A verbatim copy of the whole listing is what is needed.

==============================

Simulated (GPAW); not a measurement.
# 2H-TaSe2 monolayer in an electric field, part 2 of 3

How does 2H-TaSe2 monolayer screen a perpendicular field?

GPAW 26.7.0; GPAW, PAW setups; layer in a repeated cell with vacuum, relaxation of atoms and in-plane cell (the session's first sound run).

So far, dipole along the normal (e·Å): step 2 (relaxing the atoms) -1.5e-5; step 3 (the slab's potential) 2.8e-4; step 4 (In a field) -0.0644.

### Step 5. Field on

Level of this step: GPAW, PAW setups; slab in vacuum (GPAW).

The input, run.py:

==============================

- Written answer:
Simulated (GPAW); not a measurement.
# 2H-TaSe2 monolayer in an electric field, part 2 of 3

How does 2H-TaSe2 monolayer screen a perpendicular field?

GPAW 26.7.0; GPAW, PAW setups; layer in a repeated cell with vacuum, relaxation of atoms and in-plane cell (the session's first sound run).

So far, dipole along the normal (e·Å): step 2 (relaxing the atoms) -1.5e-5; step 3 (the slab's potential) 2.8e-4; step 4 (In a field) -0.0644.

### Step 5. Field on

Level of this step: GPAW, PAW setups; slab in vacuum (GPAW).

The input, run.py:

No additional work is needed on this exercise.